§ **Supplied material**
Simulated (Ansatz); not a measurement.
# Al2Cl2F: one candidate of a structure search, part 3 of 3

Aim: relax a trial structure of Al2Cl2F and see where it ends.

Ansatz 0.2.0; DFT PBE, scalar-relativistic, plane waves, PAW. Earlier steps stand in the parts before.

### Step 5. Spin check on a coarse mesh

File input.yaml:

§ **Activity**
Write out the data again in full. Match it exactly.

§ **Exercise output**
Simulated (Ansatz); not a measurement.
# Al2Cl2F: one candidate of a structure search, part 3 of 3

Aim: relax a trial structure of Al2Cl2F and see where it ends.

Ansatz 0.2.0; DFT PBE, scalar-relativistic, plane waves, PAW. Earlier steps stand in the parts before.

### Step 5. Spin check on a coarse mesh

File input.yaml:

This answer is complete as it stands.